*** Excerpted data

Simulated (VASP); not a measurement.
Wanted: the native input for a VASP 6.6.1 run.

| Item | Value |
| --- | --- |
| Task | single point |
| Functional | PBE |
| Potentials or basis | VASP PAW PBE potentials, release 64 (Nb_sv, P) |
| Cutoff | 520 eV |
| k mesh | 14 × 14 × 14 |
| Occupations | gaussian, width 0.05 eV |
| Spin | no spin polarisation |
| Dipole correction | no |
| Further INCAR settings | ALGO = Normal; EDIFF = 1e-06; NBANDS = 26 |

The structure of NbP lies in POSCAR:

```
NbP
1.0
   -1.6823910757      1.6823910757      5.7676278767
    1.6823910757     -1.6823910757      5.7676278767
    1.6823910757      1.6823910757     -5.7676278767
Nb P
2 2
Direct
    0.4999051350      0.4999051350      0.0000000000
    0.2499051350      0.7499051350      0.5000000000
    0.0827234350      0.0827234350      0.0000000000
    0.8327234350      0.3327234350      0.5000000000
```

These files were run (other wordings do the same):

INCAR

******

Assignment: Your answer should be the lines above from the one containing "The structure of" through the one containing "These files were", copied exactly and with both ends kept.

Problem solution:
The structure of NbP lies in POSCAR:

```
NbP
1.0
   -1.6823910757      1.6823910757      5.7676278767
    1.6823910757     -1.6823910757      5.7676278767
    1.6823910757      1.6823910757     -5.7676278767
Nb P
2 2
Direct
    0.4999051350      0.4999051350      0.0000000000
    0.2499051350      0.7499051350      0.5000000000
    0.0827234350      0.0827234350      0.0000000000
    0.8327234350      0.3327234350      0.5000000000
```

These files were run (other wordings do the same):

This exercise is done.